* **Requirement**
Output, without alteration, the first line of the entries and each line after it, stopping with the line that contains "Then −Δσ/γ with".

○ ○ ○ ○ ○

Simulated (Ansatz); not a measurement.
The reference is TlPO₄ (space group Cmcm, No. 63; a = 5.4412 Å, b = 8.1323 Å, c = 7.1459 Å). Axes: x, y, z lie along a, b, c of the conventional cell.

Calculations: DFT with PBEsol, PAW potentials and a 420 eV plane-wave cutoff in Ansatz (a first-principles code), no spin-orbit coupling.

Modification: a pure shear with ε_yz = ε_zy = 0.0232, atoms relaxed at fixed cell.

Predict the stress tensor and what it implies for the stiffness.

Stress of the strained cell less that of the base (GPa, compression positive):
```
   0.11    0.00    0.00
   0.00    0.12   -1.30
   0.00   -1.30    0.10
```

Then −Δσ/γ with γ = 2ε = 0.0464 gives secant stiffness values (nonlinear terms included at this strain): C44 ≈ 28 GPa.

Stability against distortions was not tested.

○ ○ ○ ○ ○

* **Problem solution**
Simulated (Ansatz); not a measurement.
The reference is TlPO₄ (space group Cmcm, No. 63; a = 5.4412 Å, b = 8.1323 Å, c = 7.1459 Å). Axes: x, y, z lie along a, b, c of the conventional cell.

Calculations: DFT with PBEsol, PAW potentials and a 420 eV plane-wave cutoff in Ansatz (a first-principles code), no spin-orbit coupling.

Modification: a pure shear with ε_yz = ε_zy = 0.0232, atoms relaxed at fixed cell.

Predict the stress tensor and what it implies for the stiffness.

Stress of the strained cell less that of the base (GPa, compression positive):
```
   0.11    0.00    0.00
   0.00    0.12   -1.30
   0.00   -1.30    0.10
```

Then −Δσ/γ with γ = 2ε = 0.0464 gives secant stiffness values (nonlinear terms included at this strain): C44 ≈ 28 GPa.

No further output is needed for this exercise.